* **Requirement**: The records must be repeated exactly and in their entirety.

* **Data for review**:
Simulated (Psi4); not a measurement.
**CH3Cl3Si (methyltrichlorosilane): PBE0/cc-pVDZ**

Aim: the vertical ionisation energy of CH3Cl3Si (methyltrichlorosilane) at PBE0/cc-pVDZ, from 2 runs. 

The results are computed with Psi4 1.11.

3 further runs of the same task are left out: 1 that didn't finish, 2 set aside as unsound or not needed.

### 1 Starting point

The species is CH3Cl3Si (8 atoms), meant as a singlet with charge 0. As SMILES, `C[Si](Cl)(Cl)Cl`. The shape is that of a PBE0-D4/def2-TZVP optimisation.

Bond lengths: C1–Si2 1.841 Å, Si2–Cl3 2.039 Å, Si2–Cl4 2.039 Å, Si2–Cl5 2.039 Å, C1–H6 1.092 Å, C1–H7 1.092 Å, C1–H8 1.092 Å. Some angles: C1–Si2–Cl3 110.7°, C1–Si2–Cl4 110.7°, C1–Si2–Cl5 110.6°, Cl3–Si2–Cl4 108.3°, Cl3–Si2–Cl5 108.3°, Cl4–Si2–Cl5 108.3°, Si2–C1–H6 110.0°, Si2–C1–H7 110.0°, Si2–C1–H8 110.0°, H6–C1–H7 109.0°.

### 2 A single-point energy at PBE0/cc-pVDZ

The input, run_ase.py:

* **Written answer**:
Simulated (Psi4); not a measurement.
**CH3Cl3Si (methyltrichlorosilane): PBE0/cc-pVDZ**

Aim: the vertical ionisation energy of CH3Cl3Si (methyltrichlorosilane) at PBE0/cc-pVDZ, from 2 runs. 

The results are computed with Psi4 1.11.

3 further runs of the same task are left out: 1 that didn't finish, 2 set aside as unsound or not needed.

### 1 Starting point

The species is CH3Cl3Si (8 atoms), meant as a singlet with charge 0. As SMILES, `C[Si](Cl)(Cl)Cl`. The shape is that of a PBE0-D4/def2-TZVP optimisation.

Bond lengths: C1–Si2 1.841 Å, Si2–Cl3 2.039 Å, Si2–Cl4 2.039 Å, Si2–Cl5 2.039 Å, C1–H6 1.092 Å, C1–H7 1.092 Å, C1–H8 1.092 Å. Some angles: C1–Si2–Cl3 110.7°, C1–Si2–Cl4 110.7°, C1–Si2–Cl5 110.6°, Cl3–Si2–Cl4 108.3°, Cl3–Si2–Cl5 108.3°, Cl4–Si2–Cl5 108.3°, Si2–C1–H6 110.0°, Si2–C1–H7 110.0°, Si2–C1–H8 110.0°, H6–C1–H7 109.0°.

### 2 A single-point energy at PBE0/cc-pVDZ

The input, run_ase.py:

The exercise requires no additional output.